**Material supplied**
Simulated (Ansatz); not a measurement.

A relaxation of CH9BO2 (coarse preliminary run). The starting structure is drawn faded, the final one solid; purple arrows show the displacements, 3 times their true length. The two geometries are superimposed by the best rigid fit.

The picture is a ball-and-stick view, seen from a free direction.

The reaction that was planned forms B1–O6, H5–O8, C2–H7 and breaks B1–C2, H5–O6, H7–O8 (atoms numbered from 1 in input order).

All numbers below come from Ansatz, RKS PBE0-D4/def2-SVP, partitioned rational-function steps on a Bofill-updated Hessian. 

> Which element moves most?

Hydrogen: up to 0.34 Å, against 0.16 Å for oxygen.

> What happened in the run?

**Assigned task**
Write the material out once more so that every line matches the original.

**Answer box**
Simulated (Ansatz); not a measurement.

A relaxation of CH9BO2 (coarse preliminary run). The starting structure is drawn faded, the final one solid; purple arrows show the displacements, 3 times their true length. The two geometries are superimposed by the best rigid fit.

The picture is a ball-and-stick view, seen from a free direction.

The reaction that was planned forms B1–O6, H5–O8, C2–H7 and breaks B1–C2, H5–O6, H7–O8 (atoms numbered from 1 in input order).

All numbers below come from Ansatz, RKS PBE0-D4/def2-SVP, partitioned rational-function steps on a Bofill-updated Hessian. 

> Which element moves most?

Hydrogen: up to 0.34 Å, against 0.16 Å for oxygen.

> What happened in the run?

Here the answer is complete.